▶ _Information supplied_:
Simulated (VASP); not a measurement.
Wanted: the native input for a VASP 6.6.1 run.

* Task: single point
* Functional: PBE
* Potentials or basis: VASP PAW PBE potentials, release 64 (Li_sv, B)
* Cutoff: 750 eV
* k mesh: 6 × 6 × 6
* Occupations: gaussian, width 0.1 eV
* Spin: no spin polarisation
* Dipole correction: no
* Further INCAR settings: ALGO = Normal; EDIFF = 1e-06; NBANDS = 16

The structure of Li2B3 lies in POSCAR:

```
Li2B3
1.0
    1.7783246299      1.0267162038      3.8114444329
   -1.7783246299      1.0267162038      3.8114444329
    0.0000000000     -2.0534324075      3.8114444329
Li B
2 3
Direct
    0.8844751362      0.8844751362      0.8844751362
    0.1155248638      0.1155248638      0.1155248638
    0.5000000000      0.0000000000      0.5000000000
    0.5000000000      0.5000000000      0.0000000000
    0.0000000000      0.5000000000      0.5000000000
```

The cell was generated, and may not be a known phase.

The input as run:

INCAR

▶ _Work instruction_: Give back all of the records exactly as they were provided above.

▶ _Written reply_:
Simulated (VASP); not a measurement.
Wanted: the native input for a VASP 6.6.1 run.

* Task: single point
* Functional: PBE
* Potentials or basis: VASP PAW PBE potentials, release 64 (Li_sv, B)
* Cutoff: 750 eV
* k mesh: 6 × 6 × 6
* Occupations: gaussian, width 0.1 eV
* Spin: no spin polarisation
* Dipole correction: no
* Further INCAR settings: ALGO = Normal; EDIFF = 1e-06; NBANDS = 16

The structure of Li2B3 lies in POSCAR:

```
Li2B3
1.0
    1.7783246299      1.0267162038      3.8114444329
   -1.7783246299      1.0267162038      3.8114444329
    0.0000000000     -2.0534324075      3.8114444329
Li B
2 3
Direct
    0.8844751362      0.8844751362      0.8844751362
    0.1155248638      0.1155248638      0.1155248638
    0.5000000000      0.0000000000      0.5000000000
    0.5000000000      0.5000000000      0.0000000000
    0.0000000000      0.5000000000      0.5000000000
```

The cell was generated, and may not be a known phase.

The input as run:

INCAR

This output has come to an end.